__TASK ITEM__: Copy word for word the lines from the start of the records through the line that contains "5.35 | 5.59 |", both included.

########################################

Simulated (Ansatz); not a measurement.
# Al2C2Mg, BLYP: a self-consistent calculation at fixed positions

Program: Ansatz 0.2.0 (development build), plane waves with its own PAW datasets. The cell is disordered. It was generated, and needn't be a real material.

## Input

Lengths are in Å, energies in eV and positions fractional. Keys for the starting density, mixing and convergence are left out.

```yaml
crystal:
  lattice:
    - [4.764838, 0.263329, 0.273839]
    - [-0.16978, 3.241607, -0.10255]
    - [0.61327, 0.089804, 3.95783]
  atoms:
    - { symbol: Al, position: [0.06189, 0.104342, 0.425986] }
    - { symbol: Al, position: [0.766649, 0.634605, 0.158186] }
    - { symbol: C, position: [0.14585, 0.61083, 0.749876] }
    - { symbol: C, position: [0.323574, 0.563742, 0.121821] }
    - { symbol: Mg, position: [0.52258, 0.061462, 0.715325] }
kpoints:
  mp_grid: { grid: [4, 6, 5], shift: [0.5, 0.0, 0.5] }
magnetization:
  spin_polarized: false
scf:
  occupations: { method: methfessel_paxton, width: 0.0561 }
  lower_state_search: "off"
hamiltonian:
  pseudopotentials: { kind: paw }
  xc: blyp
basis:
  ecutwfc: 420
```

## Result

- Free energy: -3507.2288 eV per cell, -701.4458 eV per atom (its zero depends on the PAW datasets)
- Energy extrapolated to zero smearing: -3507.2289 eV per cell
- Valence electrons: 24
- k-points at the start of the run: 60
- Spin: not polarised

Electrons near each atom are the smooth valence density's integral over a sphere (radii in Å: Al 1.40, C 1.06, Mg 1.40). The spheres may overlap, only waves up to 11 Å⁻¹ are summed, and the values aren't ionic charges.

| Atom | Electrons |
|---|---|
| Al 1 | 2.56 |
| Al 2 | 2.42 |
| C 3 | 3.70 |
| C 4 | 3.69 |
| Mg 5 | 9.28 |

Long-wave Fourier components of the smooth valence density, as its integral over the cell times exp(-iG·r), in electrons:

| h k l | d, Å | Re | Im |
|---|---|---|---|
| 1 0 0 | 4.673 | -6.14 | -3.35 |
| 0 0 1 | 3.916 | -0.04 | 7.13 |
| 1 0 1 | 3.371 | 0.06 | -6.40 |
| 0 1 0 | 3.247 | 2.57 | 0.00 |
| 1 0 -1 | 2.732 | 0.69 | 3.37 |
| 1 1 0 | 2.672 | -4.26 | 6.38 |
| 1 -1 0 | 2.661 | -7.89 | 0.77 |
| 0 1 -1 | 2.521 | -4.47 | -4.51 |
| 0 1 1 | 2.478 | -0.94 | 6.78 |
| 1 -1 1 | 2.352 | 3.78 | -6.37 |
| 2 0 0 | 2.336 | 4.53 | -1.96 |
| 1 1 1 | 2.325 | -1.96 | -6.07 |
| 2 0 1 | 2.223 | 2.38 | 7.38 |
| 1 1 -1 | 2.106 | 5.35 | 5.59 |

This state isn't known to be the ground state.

########################################

__RESPONSE AREA__:
Simulated (Ansatz); not a measurement.
# Al2C2Mg, BLYP: a self-consistent calculation at fixed positions

Program: Ansatz 0.2.0 (development build), plane waves with its own PAW datasets. The cell is disordered. It was generated, and needn't be a real material.

## Input

Lengths are in Å, energies in eV and positions fractional. Keys for the starting density, mixing and convergence are left out.

```yaml
crystal:
  lattice:
    - [4.764838, 0.263329, 0.273839]
    - [-0.16978, 3.241607, -0.10255]
    - [0.61327, 0.089804, 3.95783]
  atoms:
    - { symbol: Al, position: [0.06189, 0.104342, 0.425986] }
    - { symbol: Al, position: [0.766649, 0.634605, 0.158186] }
    - { symbol: C, position: [0.14585, 0.61083, 0.749876] }
    - { symbol: C, position: [0.323574, 0.563742, 0.121821] }
    - { symbol: Mg, position: [0.52258, 0.061462, 0.715325] }
kpoints:
  mp_grid: { grid: [4, 6, 5], shift: [0.5, 0.0, 0.5] }
magnetization:
  spin_polarized: false
scf:
  occupations: { method: methfessel_paxton, width: 0.0561 }
  lower_state_search: "off"
hamiltonian:
  pseudopotentials: { kind: paw }
  xc: blyp
basis:
  ecutwfc: 420
```

## Result

- Free energy: -3507.2288 eV per cell, -701.4458 eV per atom (its zero depends on the PAW datasets)
- Energy extrapolated to zero smearing: -3507.2289 eV per cell
- Valence electrons: 24
- k-points at the start of the run: 60
- Spin: not polarised

Electrons near each atom are the smooth valence density's integral over a sphere (radii in Å: Al 1.40, C 1.06, Mg 1.40). The spheres may overlap, only waves up to 11 Å⁻¹ are summed, and the values aren't ionic charges.

| Atom | Electrons |
|---|---|
| Al 1 | 2.56 |
| Al 2 | 2.42 |
| C 3 | 3.70 |
| C 4 | 3.69 |
| Mg 5 | 9.28 |

Long-wave Fourier components of the smooth valence density, as its integral over the cell times exp(-iG·r), in electrons:

| h k l | d, Å | Re | Im |
|---|---|---|---|
| 1 0 0 | 4.673 | -6.14 | -3.35 |
| 0 0 1 | 3.916 | -0.04 | 7.13 |
| 1 0 1 | 3.371 | 0.06 | -6.40 |
| 0 1 0 | 3.247 | 2.57 | 0.00 |
| 1 0 -1 | 2.732 | 0.69 | 3.37 |
| 1 1 0 | 2.672 | -4.26 | 6.38 |
| 1 -1 0 | 2.661 | -7.89 | 0.77 |
| 0 1 -1 | 2.521 | -4.47 | -4.51 |
| 0 1 1 | 2.478 | -0.94 | 6.78 |
| 1 -1 1 | 2.352 | 3.78 | -6.37 |
| 2 0 0 | 2.336 | 4.53 | -1.96 |
| 1 1 1 | 2.325 | -1.96 | -6.07 |
| 2 0 1 | 2.223 | 2.38 | 7.38 |
| 1 1 -1 | 2.106 | 5.35 | 5.59 |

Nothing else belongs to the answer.